> [ACTIVITY] Set down the full listing that follows, word for word.

> [THE DATA]
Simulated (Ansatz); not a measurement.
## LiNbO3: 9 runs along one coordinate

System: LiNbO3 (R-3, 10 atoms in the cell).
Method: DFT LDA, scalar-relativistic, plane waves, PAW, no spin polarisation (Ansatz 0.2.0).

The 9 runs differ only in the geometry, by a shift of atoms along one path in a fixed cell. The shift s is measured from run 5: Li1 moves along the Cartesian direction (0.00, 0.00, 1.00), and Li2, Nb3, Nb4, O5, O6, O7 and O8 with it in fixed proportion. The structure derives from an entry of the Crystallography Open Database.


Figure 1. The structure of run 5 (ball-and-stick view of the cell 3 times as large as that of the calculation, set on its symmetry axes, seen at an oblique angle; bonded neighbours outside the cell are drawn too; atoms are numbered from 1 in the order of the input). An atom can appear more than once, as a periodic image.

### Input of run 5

> [YOUR SOLUTION]
Simulated (Ansatz); not a measurement.
## LiNbO3: 9 runs along one coordinate

System: LiNbO3 (R-3, 10 atoms in the cell).
Method: DFT LDA, scalar-relativistic, plane waves, PAW, no spin polarisation (Ansatz 0.2.0).

The 9 runs differ only in the geometry, by a shift of atoms along one path in a fixed cell. The shift s is measured from run 5: Li1 moves along the Cartesian direction (0.00, 0.00, 1.00), and Li2, Nb3, Nb4, O5, O6, O7 and O8 with it in fixed proportion. The structure derives from an entry of the Crystallography Open Database.


Figure 1. The structure of run 5 (ball-and-stick view of the cell 3 times as large as that of the calculation, set on its symmetry axes, seen at an oblique angle; bonded neighbours outside the cell are drawn too; atoms are numbered from 1 in the order of the input). An atom can appear more than once, as a periodic image.

### Input of run 5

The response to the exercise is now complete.